[Start of section]

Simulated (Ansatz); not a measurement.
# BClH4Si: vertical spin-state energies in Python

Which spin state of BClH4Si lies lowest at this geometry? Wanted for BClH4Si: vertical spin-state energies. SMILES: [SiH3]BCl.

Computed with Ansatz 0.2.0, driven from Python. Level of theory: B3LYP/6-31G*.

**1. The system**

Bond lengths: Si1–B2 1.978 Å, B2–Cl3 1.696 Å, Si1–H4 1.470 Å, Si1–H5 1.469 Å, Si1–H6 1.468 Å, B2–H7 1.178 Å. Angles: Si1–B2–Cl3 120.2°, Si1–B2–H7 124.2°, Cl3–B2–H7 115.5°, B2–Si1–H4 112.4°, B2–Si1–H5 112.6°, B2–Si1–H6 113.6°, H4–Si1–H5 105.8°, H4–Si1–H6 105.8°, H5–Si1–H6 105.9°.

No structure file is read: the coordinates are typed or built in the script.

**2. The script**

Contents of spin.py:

[End of section]

Restate exactly the records above from their first line through the line that holds "No structure file", please, including both and leaving out all others.

Simulated (Ansatz); not a measurement.
# BClH4Si: vertical spin-state energies in Python

Which spin state of BClH4Si lies lowest at this geometry? Wanted for BClH4Si: vertical spin-state energies. SMILES: [SiH3]BCl.

Computed with Ansatz 0.2.0, driven from Python. Level of theory: B3LYP/6-31G*.

**1. The system**

Bond lengths: Si1–B2 1.978 Å, B2–Cl3 1.696 Å, Si1–H4 1.470 Å, Si1–H5 1.469 Å, Si1–H6 1.468 Å, B2–H7 1.178 Å. Angles: Si1–B2–Cl3 120.2°, Si1–B2–H7 124.2°, Cl3–B2–H7 115.5°, B2–Si1–H4 112.4°, B2–Si1–H5 112.6°, B2–Si1–H6 113.6°, H4–Si1–H5 105.8°, H4–Si1–H6 105.8°, H5–Si1–H6 105.9°.

No structure file is read: the coordinates are typed or built in the script.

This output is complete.